WORK ITEM: Transcribe the records below exactly as written, from the opening line through the line that contains "### 1 The cell of the first run".

START GIVEN INFORMATION

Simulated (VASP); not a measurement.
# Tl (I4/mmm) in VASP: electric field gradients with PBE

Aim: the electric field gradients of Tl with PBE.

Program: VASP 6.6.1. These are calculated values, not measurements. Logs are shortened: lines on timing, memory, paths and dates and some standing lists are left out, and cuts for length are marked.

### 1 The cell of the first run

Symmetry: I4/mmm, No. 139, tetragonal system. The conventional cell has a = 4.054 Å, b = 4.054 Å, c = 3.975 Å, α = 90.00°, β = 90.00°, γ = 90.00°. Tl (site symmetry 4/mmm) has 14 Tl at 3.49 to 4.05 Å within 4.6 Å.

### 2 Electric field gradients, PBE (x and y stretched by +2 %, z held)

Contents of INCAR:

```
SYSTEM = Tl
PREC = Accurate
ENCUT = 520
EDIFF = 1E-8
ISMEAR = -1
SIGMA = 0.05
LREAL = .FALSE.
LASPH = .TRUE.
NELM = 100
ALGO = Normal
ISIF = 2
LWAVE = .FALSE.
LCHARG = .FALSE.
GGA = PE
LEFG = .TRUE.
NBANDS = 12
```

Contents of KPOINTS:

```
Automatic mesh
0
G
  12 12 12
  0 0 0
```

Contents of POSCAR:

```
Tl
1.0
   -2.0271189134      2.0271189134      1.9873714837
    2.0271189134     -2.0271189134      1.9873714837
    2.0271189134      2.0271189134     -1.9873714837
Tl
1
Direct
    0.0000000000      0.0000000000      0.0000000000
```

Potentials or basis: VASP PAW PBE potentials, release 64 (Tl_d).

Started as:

END GIVEN INFORMATION

WRITTEN ANSWER:
Simulated (VASP); not a measurement.
# Tl (I4/mmm) in VASP: electric field gradients with PBE

Aim: the electric field gradients of Tl with PBE.

Program: VASP 6.6.1. These are calculated values, not measurements. Logs are shortened: lines on timing, memory, paths and dates and some standing lists are left out, and cuts for length are marked.

### 1 The cell of the first run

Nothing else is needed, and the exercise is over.